◆ Task item ◆
Print, exactly as they stand, the lines from the start of the listing to the line containing "Chalcopyrite AgGaS₂, treated", inclusive.

◆ Data for review ◆
+++

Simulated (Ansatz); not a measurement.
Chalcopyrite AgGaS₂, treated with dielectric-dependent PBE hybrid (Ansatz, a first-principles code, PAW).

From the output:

+++

◆ Task solution ◆
Simulated (Ansatz); not a measurement.
Chalcopyrite AgGaS₂, treated with dielectric-dependent PBE hybrid (Ansatz, a first-principles code, PAW).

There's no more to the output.